________________________
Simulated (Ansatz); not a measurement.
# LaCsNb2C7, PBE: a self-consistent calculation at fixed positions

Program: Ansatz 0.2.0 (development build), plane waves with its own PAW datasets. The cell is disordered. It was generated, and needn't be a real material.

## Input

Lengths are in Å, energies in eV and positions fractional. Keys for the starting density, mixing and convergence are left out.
________________________

Work request. Reproduce all of the records precisely. No word may differ.

Reply.
Simulated (Ansatz); not a measurement.
# LaCsNb2C7, PBE: a self-consistent calculation at fixed positions

Program: Ansatz 0.2.0 (development build), plane waves with its own PAW datasets. The cell is disordered. It was generated, and needn't be a real material.

## Input

Lengths are in Å, energies in eV and positions fractional. Keys for the starting density, mixing and convergence are left out.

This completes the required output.